____ Records supplied

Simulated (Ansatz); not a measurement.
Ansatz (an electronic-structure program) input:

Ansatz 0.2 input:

________

• Exercise
Return the whole listing, word for word.

• Result
Simulated (Ansatz); not a measurement.
Ansatz (an electronic-structure program) input:

Ansatz 0.2 input:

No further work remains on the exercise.